*Work instruction:* Could the data below be copied out in full, word for word?

*Data extracts:*

_ _ _ _ _ _ _

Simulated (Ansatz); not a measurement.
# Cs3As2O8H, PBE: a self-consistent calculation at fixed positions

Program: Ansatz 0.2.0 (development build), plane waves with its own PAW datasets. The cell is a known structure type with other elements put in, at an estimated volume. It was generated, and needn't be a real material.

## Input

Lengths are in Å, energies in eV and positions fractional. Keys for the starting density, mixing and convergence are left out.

_ _ _ _ _ _ _

*Expected answer:*
Simulated (Ansatz); not a measurement.
# Cs3As2O8H, PBE: a self-consistent calculation at fixed positions

Program: Ansatz 0.2.0 (development build), plane waves with its own PAW datasets. The cell is a known structure type with other elements put in, at an estimated volume. It was generated, and needn't be a real material.

## Input

Lengths are in Å, energies in eV and positions fractional. Keys for the starting density, mixing and convergence are left out.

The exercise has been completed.